BEGIN
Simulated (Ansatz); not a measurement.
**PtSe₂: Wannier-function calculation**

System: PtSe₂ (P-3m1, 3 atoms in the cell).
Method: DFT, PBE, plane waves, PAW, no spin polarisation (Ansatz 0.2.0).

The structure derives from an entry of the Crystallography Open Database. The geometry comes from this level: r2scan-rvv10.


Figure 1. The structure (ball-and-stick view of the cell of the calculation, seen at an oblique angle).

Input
END

ACTIVITY:
Please repeat the material above, word for word and in full.

EXPECTED ANSWER:
Simulated (Ansatz); not a measurement.
**PtSe₂: Wannier-function calculation**

System: PtSe₂ (P-3m1, 3 atoms in the cell).
Method: DFT, PBE, plane waves, PAW, no spin polarisation (Ansatz 0.2.0).

The structure derives from an entry of the Crystallography Open Database. The geometry comes from this level: r2scan-rvv10.


Figure 1. The structure (ball-and-stick view of the cell of the calculation, seen at an oblique angle).

Input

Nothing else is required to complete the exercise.